(Data for review begins)

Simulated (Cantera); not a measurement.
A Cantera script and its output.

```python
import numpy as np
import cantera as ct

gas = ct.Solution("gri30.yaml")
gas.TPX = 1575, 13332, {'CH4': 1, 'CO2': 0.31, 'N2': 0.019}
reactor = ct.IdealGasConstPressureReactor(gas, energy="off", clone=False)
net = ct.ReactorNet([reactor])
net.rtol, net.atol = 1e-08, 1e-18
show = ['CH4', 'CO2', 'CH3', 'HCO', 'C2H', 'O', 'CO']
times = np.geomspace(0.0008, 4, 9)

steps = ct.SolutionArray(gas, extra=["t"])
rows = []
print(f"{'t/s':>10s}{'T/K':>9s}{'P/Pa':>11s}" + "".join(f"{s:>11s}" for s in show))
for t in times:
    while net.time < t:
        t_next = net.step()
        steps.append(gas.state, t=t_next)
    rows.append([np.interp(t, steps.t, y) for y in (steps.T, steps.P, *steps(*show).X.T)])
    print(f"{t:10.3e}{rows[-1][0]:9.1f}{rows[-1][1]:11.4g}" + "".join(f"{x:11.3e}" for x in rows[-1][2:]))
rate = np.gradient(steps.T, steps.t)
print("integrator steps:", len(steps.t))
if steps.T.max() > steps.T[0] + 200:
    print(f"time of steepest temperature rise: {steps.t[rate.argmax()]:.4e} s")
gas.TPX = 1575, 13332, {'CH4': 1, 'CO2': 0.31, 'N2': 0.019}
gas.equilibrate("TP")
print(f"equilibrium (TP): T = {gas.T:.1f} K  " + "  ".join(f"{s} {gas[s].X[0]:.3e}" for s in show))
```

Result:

(Data for review ends)

- _Work order_: Starting with the first record, copy everything through the final one exactly.

- _Written reply_:
Simulated (Cantera); not a measurement.
A Cantera script and its output.

```python
import numpy as np
import cantera as ct

gas = ct.Solution("gri30.yaml")
gas.TPX = 1575, 13332, {'CH4': 1, 'CO2': 0.31, 'N2': 0.019}
reactor = ct.IdealGasConstPressureReactor(gas, energy="off", clone=False)
net = ct.ReactorNet([reactor])
net.rtol, net.atol = 1e-08, 1e-18
show = ['CH4', 'CO2', 'CH3', 'HCO', 'C2H', 'O', 'CO']
times = np.geomspace(0.0008, 4, 9)

steps = ct.SolutionArray(gas, extra=["t"])
rows = []
print(f"{'t/s':>10s}{'T/K':>9s}{'P/Pa':>11s}" + "".join(f"{s:>11s}" for s in show))
for t in times:
    while net.time < t:
        t_next = net.step()
        steps.append(gas.state, t=t_next)
    rows.append([np.interp(t, steps.t, y) for y in (steps.T, steps.P, *steps(*show).X.T)])
    print(f"{t:10.3e}{rows[-1][0]:9.1f}{rows[-1][1]:11.4g}" + "".join(f"{x:11.3e}" for x in rows[-1][2:]))
rate = np.gradient(steps.T, steps.t)
print("integrator steps:", len(steps.t))
if steps.T.max() > steps.T[0] + 200:
    print(f"time of steepest temperature rise: {steps.t[rate.argmax()]:.4e} s")
gas.TPX = 1575, 13332, {'CH4': 1, 'CO2': 0.31, 'N2': 0.019}
gas.equilibrate("TP")
print(f"equilibrium (TP): T = {gas.T:.1f} K  " + "  ".join(f"{s} {gas[s].X[0]:.3e}" for s in show))
```

Result:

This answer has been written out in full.